• ACTION ITEM: Please restate the lines shown below exactly, every one of them.

• EXTRACTED RECORDS:
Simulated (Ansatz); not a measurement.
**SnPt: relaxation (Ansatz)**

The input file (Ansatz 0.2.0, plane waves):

• TASK OUTPUT:
Simulated (Ansatz); not a measurement.
**SnPt: relaxation (Ansatz)**

The input file (Ansatz 0.2.0, plane waves):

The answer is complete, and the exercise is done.